Assignment:
Produce an exact copy of the lines below, starting at the first and ending with the line containing "How do energy, volume".

┌──

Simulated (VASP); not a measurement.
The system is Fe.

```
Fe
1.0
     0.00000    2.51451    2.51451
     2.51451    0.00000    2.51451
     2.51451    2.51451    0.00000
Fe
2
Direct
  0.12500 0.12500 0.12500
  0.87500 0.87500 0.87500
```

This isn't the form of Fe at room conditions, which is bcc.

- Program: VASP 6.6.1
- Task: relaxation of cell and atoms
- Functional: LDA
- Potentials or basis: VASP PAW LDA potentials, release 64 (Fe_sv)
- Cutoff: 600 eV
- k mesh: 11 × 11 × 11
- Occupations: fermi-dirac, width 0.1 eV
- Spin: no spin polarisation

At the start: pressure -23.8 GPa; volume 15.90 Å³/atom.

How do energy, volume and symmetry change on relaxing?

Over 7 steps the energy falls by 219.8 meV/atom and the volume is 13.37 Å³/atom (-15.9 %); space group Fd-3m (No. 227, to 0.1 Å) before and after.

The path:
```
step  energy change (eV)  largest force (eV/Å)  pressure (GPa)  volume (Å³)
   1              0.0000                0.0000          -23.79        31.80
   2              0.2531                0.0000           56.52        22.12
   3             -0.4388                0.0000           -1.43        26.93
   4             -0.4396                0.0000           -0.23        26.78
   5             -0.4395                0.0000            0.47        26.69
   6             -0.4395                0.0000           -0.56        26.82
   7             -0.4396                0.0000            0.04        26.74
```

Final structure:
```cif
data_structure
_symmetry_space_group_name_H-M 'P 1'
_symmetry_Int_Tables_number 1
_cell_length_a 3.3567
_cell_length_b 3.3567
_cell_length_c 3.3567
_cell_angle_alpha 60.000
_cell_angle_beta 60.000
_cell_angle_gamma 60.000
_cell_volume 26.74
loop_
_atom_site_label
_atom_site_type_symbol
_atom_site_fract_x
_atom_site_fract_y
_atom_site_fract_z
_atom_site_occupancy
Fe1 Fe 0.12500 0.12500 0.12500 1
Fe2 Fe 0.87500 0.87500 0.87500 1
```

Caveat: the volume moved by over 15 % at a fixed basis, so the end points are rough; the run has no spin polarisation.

└──

Task result:
Simulated (VASP); not a measurement.
The system is Fe.

```
Fe
1.0
     0.00000    2.51451    2.51451
     2.51451    0.00000    2.51451
     2.51451    2.51451    0.00000
Fe
2
Direct
  0.12500 0.12500 0.12500
  0.87500 0.87500 0.87500
```

This isn't the form of Fe at room conditions, which is bcc.

- Program: VASP 6.6.1
- Task: relaxation of cell and atoms
- Functional: LDA
- Potentials or basis: VASP PAW LDA potentials, release 64 (Fe_sv)
- Cutoff: 600 eV
- k mesh: 11 × 11 × 11
- Occupations: fermi-dirac, width 0.1 eV
- Spin: no spin polarisation

At the start: pressure -23.8 GPa; volume 15.90 Å³/atom.

How do energy, volume and symmetry change on relaxing?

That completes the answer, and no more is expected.